----- Information given

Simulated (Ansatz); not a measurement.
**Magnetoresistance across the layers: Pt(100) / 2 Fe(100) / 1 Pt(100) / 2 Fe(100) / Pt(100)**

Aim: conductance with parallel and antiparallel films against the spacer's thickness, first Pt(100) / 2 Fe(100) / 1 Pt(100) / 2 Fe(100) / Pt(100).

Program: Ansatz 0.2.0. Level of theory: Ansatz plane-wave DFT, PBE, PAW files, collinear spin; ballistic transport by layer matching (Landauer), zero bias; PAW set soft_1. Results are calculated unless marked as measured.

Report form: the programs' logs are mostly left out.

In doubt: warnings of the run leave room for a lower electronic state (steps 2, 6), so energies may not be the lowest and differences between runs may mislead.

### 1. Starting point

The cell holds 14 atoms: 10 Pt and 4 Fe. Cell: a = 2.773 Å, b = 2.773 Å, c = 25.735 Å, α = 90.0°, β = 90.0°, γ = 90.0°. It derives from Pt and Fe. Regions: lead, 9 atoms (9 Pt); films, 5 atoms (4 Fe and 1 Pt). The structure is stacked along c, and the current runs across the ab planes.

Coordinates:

----------

* Action item *
Quote exactly the first line of the entries and every line after it, stopping with the line that contains "### 1. Starting point".

* Worked solution *
Simulated (Ansatz); not a measurement.
**Magnetoresistance across the layers: Pt(100) / 2 Fe(100) / 1 Pt(100) / 2 Fe(100) / Pt(100)**

Aim: conductance with parallel and antiparallel films against the spacer's thickness, first Pt(100) / 2 Fe(100) / 1 Pt(100) / 2 Fe(100) / Pt(100).

Program: Ansatz 0.2.0. Level of theory: Ansatz plane-wave DFT, PBE, PAW files, collinear spin; ballistic transport by layer matching (Landauer), zero bias; PAW set soft_1. Results are calculated unless marked as measured.

Report form: the programs' logs are mostly left out.

In doubt: warnings of the run leave room for a lower electronic state (steps 2, 6), so energies may not be the lowest and differences between runs may mislead.

### 1. Starting point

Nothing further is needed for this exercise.